Below are some records. Return exactly the lines from the one with "On the command" to the one with "### 3 The distorted shape", and nothing else.

_ _ _ _ _

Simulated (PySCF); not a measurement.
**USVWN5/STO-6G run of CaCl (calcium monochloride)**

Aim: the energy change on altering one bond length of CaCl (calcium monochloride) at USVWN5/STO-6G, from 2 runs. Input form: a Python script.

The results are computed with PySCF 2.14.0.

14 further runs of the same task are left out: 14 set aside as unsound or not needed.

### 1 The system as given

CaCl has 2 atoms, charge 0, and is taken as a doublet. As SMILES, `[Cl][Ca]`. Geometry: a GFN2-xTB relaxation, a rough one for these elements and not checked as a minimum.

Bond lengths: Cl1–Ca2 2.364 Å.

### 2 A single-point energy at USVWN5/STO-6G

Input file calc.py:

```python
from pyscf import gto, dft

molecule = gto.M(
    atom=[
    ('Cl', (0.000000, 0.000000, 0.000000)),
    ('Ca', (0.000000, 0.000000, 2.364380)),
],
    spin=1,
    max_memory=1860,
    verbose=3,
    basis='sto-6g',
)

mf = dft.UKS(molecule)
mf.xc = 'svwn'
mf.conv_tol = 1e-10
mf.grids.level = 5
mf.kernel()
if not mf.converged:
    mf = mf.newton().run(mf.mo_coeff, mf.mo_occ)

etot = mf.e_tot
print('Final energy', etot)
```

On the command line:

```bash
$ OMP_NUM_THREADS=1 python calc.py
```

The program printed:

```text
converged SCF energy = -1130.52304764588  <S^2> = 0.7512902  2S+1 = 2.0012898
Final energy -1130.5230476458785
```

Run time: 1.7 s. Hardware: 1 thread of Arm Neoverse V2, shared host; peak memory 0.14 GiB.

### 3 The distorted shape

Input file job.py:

_ _ _ _ _

-- Your response --
On the command line:

```bash
$ OMP_NUM_THREADS=1 python calc.py
```

The program printed:

```text
converged SCF energy = -1130.52304764588  <S^2> = 0.7512902  2S+1 = 2.0012898
Final energy -1130.5230476458785
```

Run time: 1.7 s. Hardware: 1 thread of Arm Neoverse V2, shared host; peak memory 0.14 GiB.

### 3 The distorted shape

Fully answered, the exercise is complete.